**WORK INSTRUCTION:** The full listing should be duplicated word for word.

(MATERIAL PROVIDED begins)

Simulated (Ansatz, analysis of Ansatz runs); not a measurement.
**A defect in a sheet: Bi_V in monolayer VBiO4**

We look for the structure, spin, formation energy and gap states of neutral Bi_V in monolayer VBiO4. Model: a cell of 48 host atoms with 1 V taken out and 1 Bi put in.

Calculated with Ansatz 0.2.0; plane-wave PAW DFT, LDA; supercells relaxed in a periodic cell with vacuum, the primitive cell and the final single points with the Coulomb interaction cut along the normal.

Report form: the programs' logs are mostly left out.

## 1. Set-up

(MATERIAL PROVIDED ends)

**EXPECTED ANSWER:**
Simulated (Ansatz, analysis of Ansatz runs); not a measurement.
**A defect in a sheet: Bi_V in monolayer VBiO4**

We look for the structure, spin, formation energy and gap states of neutral Bi_V in monolayer VBiO4. Model: a cell of 48 host atoms with 1 V taken out and 1 Bi put in.

Calculated with Ansatz 0.2.0; plane-wave PAW DFT, LDA; supercells relaxed in a periodic cell with vacuum, the primitive cell and the final single points with the Coulomb interaction cut along the normal.

Report form: the programs' logs are mostly left out.

## 1. Set-up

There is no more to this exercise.